The exercise asks for every line of the data to be reproduced exactly.

[Opening Recorded information section]
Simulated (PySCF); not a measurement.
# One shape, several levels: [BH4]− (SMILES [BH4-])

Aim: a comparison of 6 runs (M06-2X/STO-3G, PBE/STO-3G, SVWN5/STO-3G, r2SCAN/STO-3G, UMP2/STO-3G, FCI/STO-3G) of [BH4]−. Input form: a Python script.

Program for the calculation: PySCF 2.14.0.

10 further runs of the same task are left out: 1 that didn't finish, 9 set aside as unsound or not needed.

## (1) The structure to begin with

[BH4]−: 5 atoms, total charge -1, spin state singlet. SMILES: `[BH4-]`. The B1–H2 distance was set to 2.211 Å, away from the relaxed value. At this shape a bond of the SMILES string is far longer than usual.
[Closing Recorded information section]

* **Answer box**:
Simulated (PySCF); not a measurement.
# One shape, several levels: [BH4]− (SMILES [BH4-])

Aim: a comparison of 6 runs (M06-2X/STO-3G, PBE/STO-3G, SVWN5/STO-3G, r2SCAN/STO-3G, UMP2/STO-3G, FCI/STO-3G) of [BH4]−. Input form: a Python script.

Program for the calculation: PySCF 2.14.0.

10 further runs of the same task are left out: 1 that didn't finish, 9 set aside as unsound or not needed.

## (1) The structure to begin with

[BH4]−: 5 atoms, total charge -1, spin state singlet. SMILES: `[BH4-]`. The B1–H2 distance was set to 2.211 Å, away from the relaxed value. At this shape a bond of the SMILES string is far longer than usual.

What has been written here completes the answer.